- WORK ORDER
Print the lines that run from the line with "Cl 4 | 6.12 |" to the line with "0 | 5.273 | 4.31 | 0.00 |", keeping both end lines, exactly as they appear in the entries below, and nothing else.

== Segment start ==

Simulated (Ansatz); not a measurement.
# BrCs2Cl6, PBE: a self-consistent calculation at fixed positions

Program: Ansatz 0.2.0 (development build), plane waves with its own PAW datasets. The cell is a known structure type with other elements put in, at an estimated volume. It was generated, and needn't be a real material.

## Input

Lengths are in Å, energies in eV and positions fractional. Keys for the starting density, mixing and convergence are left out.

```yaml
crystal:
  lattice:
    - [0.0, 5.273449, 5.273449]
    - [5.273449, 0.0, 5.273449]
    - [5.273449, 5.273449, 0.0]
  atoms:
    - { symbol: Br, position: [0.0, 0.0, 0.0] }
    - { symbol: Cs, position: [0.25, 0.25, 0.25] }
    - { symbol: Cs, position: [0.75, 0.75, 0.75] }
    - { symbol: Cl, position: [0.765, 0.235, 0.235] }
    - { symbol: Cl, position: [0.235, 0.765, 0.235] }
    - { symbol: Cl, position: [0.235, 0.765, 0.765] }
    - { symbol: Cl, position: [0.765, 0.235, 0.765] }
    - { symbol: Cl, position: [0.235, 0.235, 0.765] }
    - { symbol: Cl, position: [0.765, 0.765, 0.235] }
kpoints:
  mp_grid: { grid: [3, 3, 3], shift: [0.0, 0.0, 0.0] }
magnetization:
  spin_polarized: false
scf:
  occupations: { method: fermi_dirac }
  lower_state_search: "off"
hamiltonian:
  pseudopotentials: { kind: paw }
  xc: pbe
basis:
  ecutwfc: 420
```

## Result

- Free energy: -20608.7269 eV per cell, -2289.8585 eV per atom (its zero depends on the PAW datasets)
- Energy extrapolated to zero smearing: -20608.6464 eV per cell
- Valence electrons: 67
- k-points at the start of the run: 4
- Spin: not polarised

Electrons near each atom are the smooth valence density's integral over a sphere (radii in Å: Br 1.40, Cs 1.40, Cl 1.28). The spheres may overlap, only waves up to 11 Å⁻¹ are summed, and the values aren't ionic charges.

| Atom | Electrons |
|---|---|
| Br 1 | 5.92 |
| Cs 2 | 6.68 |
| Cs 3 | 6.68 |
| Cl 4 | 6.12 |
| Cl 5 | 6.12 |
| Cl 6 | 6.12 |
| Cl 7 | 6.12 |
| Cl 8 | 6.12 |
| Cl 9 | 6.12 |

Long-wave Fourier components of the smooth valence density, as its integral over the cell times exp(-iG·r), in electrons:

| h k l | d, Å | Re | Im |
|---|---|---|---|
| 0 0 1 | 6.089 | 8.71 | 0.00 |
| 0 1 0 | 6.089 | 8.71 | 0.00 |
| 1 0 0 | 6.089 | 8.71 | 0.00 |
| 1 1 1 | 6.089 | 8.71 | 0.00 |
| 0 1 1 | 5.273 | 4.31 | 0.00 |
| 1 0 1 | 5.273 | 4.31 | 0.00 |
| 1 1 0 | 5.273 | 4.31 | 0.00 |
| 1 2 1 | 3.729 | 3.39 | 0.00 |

== Segment end ==

- TASK RESULT
| Cl 4 | 6.12 |
| Cl 5 | 6.12 |
| Cl 6 | 6.12 |
| Cl 7 | 6.12 |
| Cl 8 | 6.12 |
| Cl 9 | 6.12 |

Long-wave Fourier components of the smooth valence density, as its integral over the cell times exp(-iG·r), in electrons:

| h k l | d, Å | Re | Im |
|---|---|---|---|
| 0 0 1 | 6.089 | 8.71 | 0.00 |
| 0 1 0 | 6.089 | 8.71 | 0.00 |
| 1 0 0 | 6.089 | 8.71 | 0.00 |
| 1 1 1 | 6.089 | 8.71 | 0.00 |
| 0 1 1 | 5.273 | 4.31 | 0.00 |
| 1 0 1 | 5.273 | 4.31 | 0.00 |
| 1 1 0 | 5.273 | 4.31 | 0.00 |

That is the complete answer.